### Work item
Each record, exactly as written, should be printed again.

### Recorded data
________
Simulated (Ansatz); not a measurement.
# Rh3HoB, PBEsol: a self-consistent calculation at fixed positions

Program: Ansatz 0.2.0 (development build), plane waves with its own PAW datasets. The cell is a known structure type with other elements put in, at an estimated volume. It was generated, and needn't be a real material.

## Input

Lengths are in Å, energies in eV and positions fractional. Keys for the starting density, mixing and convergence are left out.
________

### Answer space
Simulated (Ansatz); not a measurement.
# Rh3HoB, PBEsol: a self-consistent calculation at fixed positions

Program: Ansatz 0.2.0 (development build), plane waves with its own PAW datasets. The cell is a known structure type with other elements put in, at an estimated volume. It was generated, and needn't be a real material.

## Input

Lengths are in Å, energies in eV and positions fractional. Keys for the starting density, mixing and convergence are left out.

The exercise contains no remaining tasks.